• DATASET ENTRIES:

========================================================================

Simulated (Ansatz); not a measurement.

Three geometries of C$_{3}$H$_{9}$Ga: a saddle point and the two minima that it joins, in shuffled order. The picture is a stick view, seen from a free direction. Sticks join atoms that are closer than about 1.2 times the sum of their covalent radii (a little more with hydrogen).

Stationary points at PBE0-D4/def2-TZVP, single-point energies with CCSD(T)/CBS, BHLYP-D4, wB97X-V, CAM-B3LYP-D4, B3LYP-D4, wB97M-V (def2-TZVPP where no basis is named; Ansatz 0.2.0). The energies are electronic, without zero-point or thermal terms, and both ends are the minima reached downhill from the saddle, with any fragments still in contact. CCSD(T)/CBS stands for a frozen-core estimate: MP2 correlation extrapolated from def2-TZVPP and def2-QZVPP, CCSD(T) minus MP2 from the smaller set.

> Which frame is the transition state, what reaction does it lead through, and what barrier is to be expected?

========================================================================

• TASK ITEM:
Having read the records above, print them out again exactly.

• WRITTEN ANSWER:
Simulated (Ansatz); not a measurement.

Three geometries of C$_{3}$H$_{9}$Ga: a saddle point and the two minima that it joins, in shuffled order. The picture is a stick view, seen from a free direction. Sticks join atoms that are closer than about 1.2 times the sum of their covalent radii (a little more with hydrogen).

Stationary points at PBE0-D4/def2-TZVP, single-point energies with CCSD(T)/CBS, BHLYP-D4, wB97X-V, CAM-B3LYP-D4, B3LYP-D4, wB97M-V (def2-TZVPP where no basis is named; Ansatz 0.2.0). The energies are electronic, without zero-point or thermal terms, and both ends are the minima reached downhill from the saddle, with any fragments still in contact. CCSD(T)/CBS stands for a frozen-core estimate: MP2 correlation extrapolated from def2-TZVPP and def2-QZVPP, CCSD(T) minus MP2 from the smaller set.

> Which frame is the transition state, what reaction does it lead through, and what barrier is to be expected?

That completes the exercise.